_Exercise_. What is needed is a word-for-word restatement of all the entries.

·····
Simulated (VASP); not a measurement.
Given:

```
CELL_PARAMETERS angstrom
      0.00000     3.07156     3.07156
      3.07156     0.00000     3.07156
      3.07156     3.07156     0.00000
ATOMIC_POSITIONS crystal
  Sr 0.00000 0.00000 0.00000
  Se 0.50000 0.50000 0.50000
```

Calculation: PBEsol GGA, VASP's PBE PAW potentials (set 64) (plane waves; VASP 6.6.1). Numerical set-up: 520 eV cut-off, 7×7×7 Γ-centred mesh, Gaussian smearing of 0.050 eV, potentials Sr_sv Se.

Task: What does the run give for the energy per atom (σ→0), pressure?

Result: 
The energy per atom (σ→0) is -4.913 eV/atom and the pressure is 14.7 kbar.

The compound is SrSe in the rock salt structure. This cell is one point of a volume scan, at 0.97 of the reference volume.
·····

_Task answer_.
Simulated (VASP); not a measurement.
Given:

```
CELL_PARAMETERS angstrom
      0.00000     3.07156     3.07156
      3.07156     0.00000     3.07156
      3.07156     3.07156     0.00000
ATOMIC_POSITIONS crystal
  Sr 0.00000 0.00000 0.00000
  Se 0.50000 0.50000 0.50000
```

Calculation: PBEsol GGA, VASP's PBE PAW potentials (set 64) (plane waves; VASP 6.6.1). Numerical set-up: 520 eV cut-off, 7×7×7 Γ-centred mesh, Gaussian smearing of 0.050 eV, potentials Sr_sv Se.

Task: What does the run give for the energy per atom (σ→0), pressure?

Result: 
The energy per atom (σ→0) is -4.913 eV/atom and the pressure is 14.7 kbar.

The compound is SrSe in the rock salt structure. This cell is one point of a volume scan, at 0.97 of the reference volume.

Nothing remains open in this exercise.